• [WORK TASK]:
Only these lines of the data below are wanted: the one with "A (4,0) SiC", the one with "Task: Which bending", and any lines between them, each repeated exactly.

*** EXCERPTED RECORDS

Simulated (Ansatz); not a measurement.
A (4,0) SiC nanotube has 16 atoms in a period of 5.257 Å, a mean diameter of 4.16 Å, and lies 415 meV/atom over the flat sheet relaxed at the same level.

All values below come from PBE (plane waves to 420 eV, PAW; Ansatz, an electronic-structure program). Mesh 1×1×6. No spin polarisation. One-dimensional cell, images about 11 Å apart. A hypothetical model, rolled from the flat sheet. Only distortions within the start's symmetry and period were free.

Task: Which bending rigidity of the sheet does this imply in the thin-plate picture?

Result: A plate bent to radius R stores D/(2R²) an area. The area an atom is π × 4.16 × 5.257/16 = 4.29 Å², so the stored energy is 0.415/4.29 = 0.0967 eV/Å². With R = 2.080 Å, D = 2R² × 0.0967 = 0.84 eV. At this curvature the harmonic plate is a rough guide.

******

• [EXERCISE RESPONSE]:
A (4,0) SiC nanotube has 16 atoms in a period of 5.257 Å, a mean diameter of 4.16 Å, and lies 415 meV/atom over the flat sheet relaxed at the same level.

All values below come from PBE (plane waves to 420 eV, PAW; Ansatz, an electronic-structure program). Mesh 1×1×6. No spin polarisation. One-dimensional cell, images about 11 Å apart. A hypothetical model, rolled from the flat sheet. Only distortions within the start's symmetry and period were free.

Task: Which bending rigidity of the sheet does this imply in the thin-plate picture?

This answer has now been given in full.